DATASET EXCERPTS:
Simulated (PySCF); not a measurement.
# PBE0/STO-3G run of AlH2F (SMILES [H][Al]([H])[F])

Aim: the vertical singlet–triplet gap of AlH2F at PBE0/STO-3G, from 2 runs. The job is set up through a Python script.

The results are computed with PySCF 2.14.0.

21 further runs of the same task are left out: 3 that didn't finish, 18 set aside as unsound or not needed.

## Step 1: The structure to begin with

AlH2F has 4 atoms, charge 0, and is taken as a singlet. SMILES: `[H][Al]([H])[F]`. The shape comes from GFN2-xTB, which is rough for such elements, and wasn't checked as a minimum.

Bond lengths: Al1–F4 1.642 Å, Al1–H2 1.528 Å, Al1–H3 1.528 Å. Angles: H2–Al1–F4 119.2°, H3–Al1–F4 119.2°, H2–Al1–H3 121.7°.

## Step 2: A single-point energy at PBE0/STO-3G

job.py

EXERCISE:
Copy out precisely the lines from the line with "The results are computed with PySCF 2.14.0." to the line with "AlH2F has 4" in the material above, including those two lines and omitting all the rest.

ANSWER AREA:
The results are computed with PySCF 2.14.0.

21 further runs of the same task are left out: 3 that didn't finish, 18 set aside as unsound or not needed.

## Step 1: The structure to begin with

AlH2F has 4 atoms, charge 0, and is taken as a singlet. SMILES: `[H][Al]([H])[F]`. The shape comes from GFN2-xTB, which is rough for such elements, and wasn't checked as a minimum.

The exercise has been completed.